....................
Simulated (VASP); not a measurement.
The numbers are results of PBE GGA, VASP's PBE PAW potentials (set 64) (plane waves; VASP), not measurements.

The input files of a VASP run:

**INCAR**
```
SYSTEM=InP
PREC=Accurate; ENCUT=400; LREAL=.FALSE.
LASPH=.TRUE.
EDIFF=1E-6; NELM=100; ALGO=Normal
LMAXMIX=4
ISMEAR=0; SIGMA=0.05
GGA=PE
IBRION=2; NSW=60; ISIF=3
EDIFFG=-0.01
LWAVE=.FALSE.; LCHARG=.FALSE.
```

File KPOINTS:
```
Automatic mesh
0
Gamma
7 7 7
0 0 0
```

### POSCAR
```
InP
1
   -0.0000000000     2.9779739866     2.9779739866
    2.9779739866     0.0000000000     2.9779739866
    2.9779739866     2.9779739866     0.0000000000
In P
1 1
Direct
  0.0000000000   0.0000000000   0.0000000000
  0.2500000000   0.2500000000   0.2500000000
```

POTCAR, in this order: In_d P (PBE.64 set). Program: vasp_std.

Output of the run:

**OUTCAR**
....................

Starting at the first line of the records above, please copy each line exactly until you reach the line containing "Output of the". Include that line and stop there.

Simulated (VASP); not a measurement.
The numbers are results of PBE GGA, VASP's PBE PAW potentials (set 64) (plane waves; VASP), not measurements.

The input files of a VASP run:

**INCAR**
```
SYSTEM=InP
PREC=Accurate; ENCUT=400; LREAL=.FALSE.
LASPH=.TRUE.
EDIFF=1E-6; NELM=100; ALGO=Normal
LMAXMIX=4
ISMEAR=0; SIGMA=0.05
GGA=PE
IBRION=2; NSW=60; ISIF=3
EDIFFG=-0.01
LWAVE=.FALSE.; LCHARG=.FALSE.
```

File KPOINTS:
```
Automatic mesh
0
Gamma
7 7 7
0 0 0
```

### POSCAR
```
InP
1
   -0.0000000000     2.9779739866     2.9779739866
    2.9779739866     0.0000000000     2.9779739866
    2.9779739866     2.9779739866     0.0000000000
In P
1 1
Direct
  0.0000000000   0.0000000000   0.0000000000
  0.2500000000   0.2500000000   0.2500000000
```

POTCAR, in this order: In_d P (PBE.64 set). Program: vasp_std.

Output of the run:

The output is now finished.